*ASSIGNMENT:* Output the full listing exactly, character for character.

*ENTRIES PROVIDED:*
========================

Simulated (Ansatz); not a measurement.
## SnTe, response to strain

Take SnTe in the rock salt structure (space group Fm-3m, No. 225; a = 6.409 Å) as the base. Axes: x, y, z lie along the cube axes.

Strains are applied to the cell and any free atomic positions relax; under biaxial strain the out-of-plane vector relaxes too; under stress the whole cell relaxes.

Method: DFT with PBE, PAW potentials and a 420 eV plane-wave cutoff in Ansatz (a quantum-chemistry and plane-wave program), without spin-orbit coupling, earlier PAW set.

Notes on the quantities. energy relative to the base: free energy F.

========================

*RESULT:*
Simulated (Ansatz); not a measurement.
## SnTe, response to strain

Take SnTe in the rock salt structure (space group Fm-3m, No. 225; a = 6.409 Å) as the base. Axes: x, y, z lie along the cube axes.

Strains are applied to the cell and any free atomic positions relax; under biaxial strain the out-of-plane vector relaxes too; under stress the whole cell relaxes.

Method: DFT with PBE, PAW potentials and a 420 eV plane-wave cutoff in Ansatz (a quantum-chemistry and plane-wave program), without spin-orbit coupling, earlier PAW set.

Notes on the quantities. energy relative to the base: free energy F.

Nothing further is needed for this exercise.